◆ **Work order**
Word for word, please restate the lines from the beginning of the data through the line in which "Caveats: the cell" appears.

◆ **Material shown**
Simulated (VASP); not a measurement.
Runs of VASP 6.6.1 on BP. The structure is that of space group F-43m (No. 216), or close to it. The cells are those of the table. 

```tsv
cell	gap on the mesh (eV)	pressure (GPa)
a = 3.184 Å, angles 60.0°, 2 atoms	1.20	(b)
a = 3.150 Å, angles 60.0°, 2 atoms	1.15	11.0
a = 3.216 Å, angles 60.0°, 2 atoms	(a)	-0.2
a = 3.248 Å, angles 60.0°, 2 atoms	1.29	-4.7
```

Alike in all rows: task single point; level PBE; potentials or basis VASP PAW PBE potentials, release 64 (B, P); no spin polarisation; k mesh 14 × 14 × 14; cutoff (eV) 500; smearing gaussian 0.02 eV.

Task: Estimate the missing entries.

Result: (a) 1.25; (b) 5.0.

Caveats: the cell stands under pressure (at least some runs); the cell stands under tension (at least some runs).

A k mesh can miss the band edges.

◆ **Written reply**
Simulated (VASP); not a measurement.
Runs of VASP 6.6.1 on BP. The structure is that of space group F-43m (No. 216), or close to it. The cells are those of the table. 

```tsv
cell	gap on the mesh (eV)	pressure (GPa)
a = 3.184 Å, angles 60.0°, 2 atoms	1.20	(b)
a = 3.150 Å, angles 60.0°, 2 atoms	1.15	11.0
a = 3.216 Å, angles 60.0°, 2 atoms	(a)	-0.2
a = 3.248 Å, angles 60.0°, 2 atoms	1.29	-4.7
```

Alike in all rows: task single point; level PBE; potentials or basis VASP PAW PBE potentials, release 64 (B, P); no spin polarisation; k mesh 14 × 14 × 14; cutoff (eV) 500; smearing gaussian 0.02 eV.

Task: Estimate the missing entries.

Result: (a) 1.25; (b) 5.0.

Caveats: the cell stands under pressure (at least some runs); the cell stands under tension (at least some runs).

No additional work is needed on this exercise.